_Supplied records_:
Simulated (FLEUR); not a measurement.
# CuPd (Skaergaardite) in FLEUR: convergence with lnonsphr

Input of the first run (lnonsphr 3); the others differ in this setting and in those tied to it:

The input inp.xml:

_Activity_: Reproduce only the lines above spanning from the line containing "# CuPd (Skaergaardite)" through the line containing "Input of the", word for word.

_Task result_:
# CuPd (Skaergaardite) in FLEUR: convergence with lnonsphr

Input of the first run (lnonsphr 3); the others differ in this setting and in those tied to it:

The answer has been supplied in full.